● **PROVIDED INFORMATION**
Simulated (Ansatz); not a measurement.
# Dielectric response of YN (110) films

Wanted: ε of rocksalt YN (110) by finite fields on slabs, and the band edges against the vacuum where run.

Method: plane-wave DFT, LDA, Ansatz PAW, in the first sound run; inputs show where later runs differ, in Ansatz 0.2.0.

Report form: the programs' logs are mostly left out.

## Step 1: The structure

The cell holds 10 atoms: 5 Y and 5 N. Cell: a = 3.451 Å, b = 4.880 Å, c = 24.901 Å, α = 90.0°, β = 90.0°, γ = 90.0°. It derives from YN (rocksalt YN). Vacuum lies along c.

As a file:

● **WORK REQUEST**
The expected output is the exact run of lines from the start of the entries through the line with "The cell holds", inclusive.

● **TASK OUTPUT**
Simulated (Ansatz); not a measurement.
# Dielectric response of YN (110) films

Wanted: ε of rocksalt YN (110) by finite fields on slabs, and the band edges against the vacuum where run.

Method: plane-wave DFT, LDA, Ansatz PAW, in the first sound run; inputs show where later runs differ, in Ansatz 0.2.0.

Report form: the programs' logs are mostly left out.

## Step 1: The structure

The cell holds 10 atoms: 5 Y and 5 N. Cell: a = 3.451 Å, b = 4.880 Å, c = 24.901 Å, α = 90.0°, β = 90.0°, γ = 90.0°. It derives from YN (rocksalt YN). Vacuum lies along c.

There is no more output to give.